Entries provided:
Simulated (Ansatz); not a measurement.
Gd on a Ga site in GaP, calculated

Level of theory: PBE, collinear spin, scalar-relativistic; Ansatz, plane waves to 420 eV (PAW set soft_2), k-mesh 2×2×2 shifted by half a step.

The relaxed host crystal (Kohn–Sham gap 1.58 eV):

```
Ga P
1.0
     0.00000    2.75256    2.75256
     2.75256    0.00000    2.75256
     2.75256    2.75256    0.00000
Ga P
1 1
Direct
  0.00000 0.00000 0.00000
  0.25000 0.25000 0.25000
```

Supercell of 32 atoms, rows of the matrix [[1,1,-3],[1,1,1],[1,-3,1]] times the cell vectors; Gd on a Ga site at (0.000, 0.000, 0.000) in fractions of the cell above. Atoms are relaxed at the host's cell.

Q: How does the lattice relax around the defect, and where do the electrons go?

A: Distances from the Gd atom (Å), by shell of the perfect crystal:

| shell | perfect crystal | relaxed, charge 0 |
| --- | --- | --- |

Work item: Exact copies of all the lines above are required.

Exercise solution:
Simulated (Ansatz); not a measurement.
Gd on a Ga site in GaP, calculated

Level of theory: PBE, collinear spin, scalar-relativistic; Ansatz, plane waves to 420 eV (PAW set soft_2), k-mesh 2×2×2 shifted by half a step.

The relaxed host crystal (Kohn–Sham gap 1.58 eV):

```
Ga P
1.0
     0.00000    2.75256    2.75256
     2.75256    0.00000    2.75256
     2.75256    2.75256    0.00000
Ga P
1 1
Direct
  0.00000 0.00000 0.00000
  0.25000 0.25000 0.25000
```

Supercell of 32 atoms, rows of the matrix [[1,1,-3],[1,1,1],[1,-3,1]] times the cell vectors; Gd on a Ga site at (0.000, 0.000, 0.000) in fractions of the cell above. Atoms are relaxed at the host's cell.

Q: How does the lattice relax around the defect, and where do the electrons go?

A: Distances from the Gd atom (Å), by shell of the perfect crystal:

| shell | perfect crystal | relaxed, charge 0 |
| --- | --- | --- |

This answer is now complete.